Extracted data =
○ ○ ○

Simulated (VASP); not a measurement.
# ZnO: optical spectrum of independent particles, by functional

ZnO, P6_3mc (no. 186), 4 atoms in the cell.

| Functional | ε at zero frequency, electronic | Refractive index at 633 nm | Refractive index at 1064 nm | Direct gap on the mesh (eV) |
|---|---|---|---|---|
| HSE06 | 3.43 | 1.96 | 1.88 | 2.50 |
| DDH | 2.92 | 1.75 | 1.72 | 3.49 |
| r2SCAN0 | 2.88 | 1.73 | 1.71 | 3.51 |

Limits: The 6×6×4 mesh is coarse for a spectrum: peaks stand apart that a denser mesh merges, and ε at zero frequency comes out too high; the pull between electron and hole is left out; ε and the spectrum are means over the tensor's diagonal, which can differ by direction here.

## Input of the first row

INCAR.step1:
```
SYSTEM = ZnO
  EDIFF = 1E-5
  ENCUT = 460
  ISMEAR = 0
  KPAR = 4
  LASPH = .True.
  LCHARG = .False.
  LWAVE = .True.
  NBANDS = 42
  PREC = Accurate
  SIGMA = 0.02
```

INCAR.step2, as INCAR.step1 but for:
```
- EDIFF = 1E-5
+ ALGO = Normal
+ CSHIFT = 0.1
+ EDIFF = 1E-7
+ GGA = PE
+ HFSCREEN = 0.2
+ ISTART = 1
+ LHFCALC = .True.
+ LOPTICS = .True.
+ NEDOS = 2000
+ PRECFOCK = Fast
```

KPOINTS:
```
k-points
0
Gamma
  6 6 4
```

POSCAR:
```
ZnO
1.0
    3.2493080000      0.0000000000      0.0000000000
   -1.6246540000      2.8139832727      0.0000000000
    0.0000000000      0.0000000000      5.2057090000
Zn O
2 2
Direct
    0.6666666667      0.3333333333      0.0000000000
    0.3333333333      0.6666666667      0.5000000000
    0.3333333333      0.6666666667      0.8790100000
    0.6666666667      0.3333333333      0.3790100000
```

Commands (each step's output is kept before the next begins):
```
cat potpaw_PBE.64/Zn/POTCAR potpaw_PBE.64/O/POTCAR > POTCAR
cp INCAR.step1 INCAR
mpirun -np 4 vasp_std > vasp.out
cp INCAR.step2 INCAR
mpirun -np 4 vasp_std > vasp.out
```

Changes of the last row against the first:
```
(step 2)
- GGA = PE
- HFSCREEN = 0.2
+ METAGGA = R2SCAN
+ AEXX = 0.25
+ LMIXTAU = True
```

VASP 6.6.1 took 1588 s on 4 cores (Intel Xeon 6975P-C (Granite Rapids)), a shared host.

○ ○ ○

Work instruction = Starting with the first line of the listing, output each line exactly until you have included the one containing "1.88 | 2.50 |".

Exercise answer =
Simulated (VASP); not a measurement.
# ZnO: optical spectrum of independent particles, by functional

ZnO, P6_3mc (no. 186), 4 atoms in the cell.

| Functional | ε at zero frequency, electronic | Refractive index at 633 nm | Refractive index at 1064 nm | Direct gap on the mesh (eV) |
|---|---|---|---|---|
| HSE06 | 3.43 | 1.96 | 1.88 | 2.50 |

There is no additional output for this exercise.